> _Data for analysis_:
--- START ---
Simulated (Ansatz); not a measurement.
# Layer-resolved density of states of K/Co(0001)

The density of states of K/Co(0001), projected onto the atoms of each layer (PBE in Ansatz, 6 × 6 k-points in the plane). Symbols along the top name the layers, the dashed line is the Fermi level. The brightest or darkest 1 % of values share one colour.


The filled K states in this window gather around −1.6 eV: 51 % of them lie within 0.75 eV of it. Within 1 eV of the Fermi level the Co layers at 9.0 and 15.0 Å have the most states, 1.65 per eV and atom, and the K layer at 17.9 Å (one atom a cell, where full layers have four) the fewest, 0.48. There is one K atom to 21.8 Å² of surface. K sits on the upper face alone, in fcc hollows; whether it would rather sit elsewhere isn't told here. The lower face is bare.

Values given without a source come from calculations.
--- END ---

> _Brief_:
Every record above is to be copied exactly.

> _Task answer_:
Simulated (Ansatz); not a measurement.
# Layer-resolved density of states of K/Co(0001)

The density of states of K/Co(0001), projected onto the atoms of each layer (PBE in Ansatz, 6 × 6 k-points in the plane). Symbols along the top name the layers, the dashed line is the Fermi level. The brightest or darkest 1 % of values share one colour.


The filled K states in this window gather around −1.6 eV: 51 % of them lie within 0.75 eV of it. Within 1 eV of the Fermi level the Co layers at 9.0 and 15.0 Å have the most states, 1.65 per eV and atom, and the K layer at 17.9 Å (one atom a cell, where full layers have four) the fewest, 0.48. There is one K atom to 21.8 Å² of surface. K sits on the upper face alone, in fcc hollows; whether it would rather sit elsewhere isn't told here. The lower face is bare.

Values given without a source come from calculations.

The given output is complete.